......
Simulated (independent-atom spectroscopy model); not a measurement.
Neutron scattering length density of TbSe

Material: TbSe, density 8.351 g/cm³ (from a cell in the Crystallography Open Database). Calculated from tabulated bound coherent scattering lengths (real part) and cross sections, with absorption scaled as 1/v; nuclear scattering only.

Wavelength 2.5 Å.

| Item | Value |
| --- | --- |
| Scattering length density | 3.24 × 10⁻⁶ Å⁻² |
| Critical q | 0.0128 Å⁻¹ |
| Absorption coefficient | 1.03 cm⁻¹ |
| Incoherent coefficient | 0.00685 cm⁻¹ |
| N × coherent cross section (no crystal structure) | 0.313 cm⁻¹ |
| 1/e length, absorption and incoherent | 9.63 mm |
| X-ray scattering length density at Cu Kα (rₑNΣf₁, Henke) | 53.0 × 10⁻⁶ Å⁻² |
......

» **Work request**
Take the entries above and set them all down again exactly as they read.

» **Answer space**
Simulated (independent-atom spectroscopy model); not a measurement.
Neutron scattering length density of TbSe

Material: TbSe, density 8.351 g/cm³ (from a cell in the Crystallography Open Database). Calculated from tabulated bound coherent scattering lengths (real part) and cross sections, with absorption scaled as 1/v; nuclear scattering only.

Wavelength 2.5 Å.

| Item | Value |
| --- | --- |
| Scattering length density | 3.24 × 10⁻⁶ Å⁻² |
| Critical q | 0.0128 Å⁻¹ |
| Absorption coefficient | 1.03 cm⁻¹ |
| Incoherent coefficient | 0.00685 cm⁻¹ |
| N × coherent cross section (no crystal structure) | 0.313 cm⁻¹ |
| 1/e length, absorption and incoherent | 9.63 mm |
| X-ray scattering length density at Cu Kα (rₑNΣf₁, Henke) | 53.0 × 10⁻⁶ Å⁻² |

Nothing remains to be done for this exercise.